------------------------------

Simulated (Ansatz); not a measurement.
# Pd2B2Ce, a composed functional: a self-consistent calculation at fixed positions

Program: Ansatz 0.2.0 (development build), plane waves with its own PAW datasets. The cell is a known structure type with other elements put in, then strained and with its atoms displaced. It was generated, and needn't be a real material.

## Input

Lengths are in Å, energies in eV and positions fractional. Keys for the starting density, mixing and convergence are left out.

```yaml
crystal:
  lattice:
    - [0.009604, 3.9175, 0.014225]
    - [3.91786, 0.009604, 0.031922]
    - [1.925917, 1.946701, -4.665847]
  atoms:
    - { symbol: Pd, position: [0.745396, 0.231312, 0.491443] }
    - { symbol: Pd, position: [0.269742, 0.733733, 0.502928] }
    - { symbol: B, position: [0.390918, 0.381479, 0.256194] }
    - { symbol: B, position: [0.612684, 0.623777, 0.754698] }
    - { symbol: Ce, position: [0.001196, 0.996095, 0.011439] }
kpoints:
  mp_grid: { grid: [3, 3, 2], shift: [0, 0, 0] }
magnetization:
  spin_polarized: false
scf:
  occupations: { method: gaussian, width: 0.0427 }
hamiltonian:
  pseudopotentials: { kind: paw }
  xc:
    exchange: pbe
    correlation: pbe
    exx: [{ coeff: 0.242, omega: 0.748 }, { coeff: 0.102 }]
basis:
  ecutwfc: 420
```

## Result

------------------------------

* Action item *
Retype every record without alteration.

* Worked solution *
Simulated (Ansatz); not a measurement.
# Pd2B2Ce, a composed functional: a self-consistent calculation at fixed positions

Program: Ansatz 0.2.0 (development build), plane waves with its own PAW datasets. The cell is a known structure type with other elements put in, then strained and with its atoms displaced. It was generated, and needn't be a real material.

## Input

Lengths are in Å, energies in eV and positions fractional. Keys for the starting density, mixing and convergence are left out.

```yaml
crystal:
  lattice:
    - [0.009604, 3.9175, 0.014225]
    - [3.91786, 0.009604, 0.031922]
    - [1.925917, 1.946701, -4.665847]
  atoms:
    - { symbol: Pd, position: [0.745396, 0.231312, 0.491443] }
    - { symbol: Pd, position: [0.269742, 0.733733, 0.502928] }
    - { symbol: B, position: [0.390918, 0.381479, 0.256194] }
    - { symbol: B, position: [0.612684, 0.623777, 0.754698] }
    - { symbol: Ce, position: [0.001196, 0.996095, 0.011439] }
kpoints:
  mp_grid: { grid: [3, 3, 2], shift: [0, 0, 0] }
magnetization:
  spin_polarized: false
scf:
  occupations: { method: gaussian, width: 0.0427 }
hamiltonian:
  pseudopotentials: { kind: paw }
  xc:
    exchange: pbe
    correlation: pbe
    exx: [{ coeff: 0.242, omega: 0.748 }, { coeff: 0.102 }]
basis:
  ecutwfc: 420
```

## Result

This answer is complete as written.